— ASSIGNED TASK —
Print nothing but the lines below starting at the line that holds "System: Mg2TeS (invented, CuAu-ordered" and ending at the line that holds "Q: Choose a", including both, each exactly as written.

-*-*-

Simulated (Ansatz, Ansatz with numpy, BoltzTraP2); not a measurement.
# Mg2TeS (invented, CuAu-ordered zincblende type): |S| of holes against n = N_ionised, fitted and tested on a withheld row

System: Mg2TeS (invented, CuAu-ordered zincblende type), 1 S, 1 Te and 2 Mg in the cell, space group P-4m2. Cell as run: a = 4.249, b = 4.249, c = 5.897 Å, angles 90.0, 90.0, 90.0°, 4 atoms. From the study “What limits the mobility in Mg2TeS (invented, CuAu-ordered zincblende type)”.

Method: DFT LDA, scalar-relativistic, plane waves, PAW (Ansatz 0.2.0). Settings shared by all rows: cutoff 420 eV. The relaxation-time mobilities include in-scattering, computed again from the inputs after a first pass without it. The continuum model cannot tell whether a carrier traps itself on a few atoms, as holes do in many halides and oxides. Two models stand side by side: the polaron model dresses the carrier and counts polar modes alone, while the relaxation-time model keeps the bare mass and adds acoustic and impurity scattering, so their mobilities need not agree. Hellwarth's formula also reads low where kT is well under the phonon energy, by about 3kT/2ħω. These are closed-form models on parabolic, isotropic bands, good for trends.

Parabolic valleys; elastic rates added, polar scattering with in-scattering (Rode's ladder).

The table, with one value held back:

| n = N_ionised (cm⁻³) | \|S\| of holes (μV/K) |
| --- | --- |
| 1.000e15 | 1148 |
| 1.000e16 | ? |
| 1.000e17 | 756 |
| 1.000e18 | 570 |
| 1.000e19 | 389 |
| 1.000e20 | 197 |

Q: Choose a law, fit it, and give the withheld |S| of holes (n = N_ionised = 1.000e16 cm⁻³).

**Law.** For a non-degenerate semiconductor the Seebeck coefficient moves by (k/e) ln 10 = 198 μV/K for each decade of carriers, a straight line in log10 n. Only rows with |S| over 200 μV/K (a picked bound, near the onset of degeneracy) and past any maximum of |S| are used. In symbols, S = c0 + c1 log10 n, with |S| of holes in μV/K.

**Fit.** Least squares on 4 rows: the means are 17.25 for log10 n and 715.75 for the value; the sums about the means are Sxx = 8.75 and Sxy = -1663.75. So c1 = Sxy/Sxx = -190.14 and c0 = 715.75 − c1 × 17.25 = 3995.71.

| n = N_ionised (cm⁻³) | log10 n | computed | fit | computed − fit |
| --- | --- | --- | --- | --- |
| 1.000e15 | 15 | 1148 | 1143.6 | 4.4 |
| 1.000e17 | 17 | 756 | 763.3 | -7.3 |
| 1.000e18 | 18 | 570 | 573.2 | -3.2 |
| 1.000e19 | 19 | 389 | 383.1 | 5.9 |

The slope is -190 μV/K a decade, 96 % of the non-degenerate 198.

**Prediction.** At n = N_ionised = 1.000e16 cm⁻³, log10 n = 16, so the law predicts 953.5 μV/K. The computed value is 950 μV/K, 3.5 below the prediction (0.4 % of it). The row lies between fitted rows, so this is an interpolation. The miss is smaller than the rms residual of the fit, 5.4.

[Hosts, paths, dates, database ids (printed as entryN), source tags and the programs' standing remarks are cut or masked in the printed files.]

-*-*-

— EXERCISE OUTPUT —
System: Mg2TeS (invented, CuAu-ordered zincblende type), 1 S, 1 Te and 2 Mg in the cell, space group P-4m2. Cell as run: a = 4.249, b = 4.249, c = 5.897 Å, angles 90.0, 90.0, 90.0°, 4 atoms. From the study “What limits the mobility in Mg2TeS (invented, CuAu-ordered zincblende type)”.

Method: DFT LDA, scalar-relativistic, plane waves, PAW (Ansatz 0.2.0). Settings shared by all rows: cutoff 420 eV. The relaxation-time mobilities include in-scattering, computed again from the inputs after a first pass without it. The continuum model cannot tell whether a carrier traps itself on a few atoms, as holes do in many halides and oxides. Two models stand side by side: the polaron model dresses the carrier and counts polar modes alone, while the relaxation-time model keeps the bare mass and adds acoustic and impurity scattering, so their mobilities need not agree. Hellwarth's formula also reads low where kT is well under the phonon energy, by about 3kT/2ħω. These are closed-form models on parabolic, isotropic bands, good for trends.

Parabolic valleys; elastic rates added, polar scattering with in-scattering (Rode's ladder).

The table, with one value held back:

| n = N_ionised (cm⁻³) | \|S\| of holes (μV/K) |
| --- | --- |
| 1.000e15 | 1148 |
| 1.000e16 | ? |
| 1.000e17 | 756 |
| 1.000e18 | 570 |
| 1.000e19 | 389 |
| 1.000e20 | 197 |

Q: Choose a law, fit it, and give the withheld |S| of holes (n = N_ionised = 1.000e16 cm⁻³).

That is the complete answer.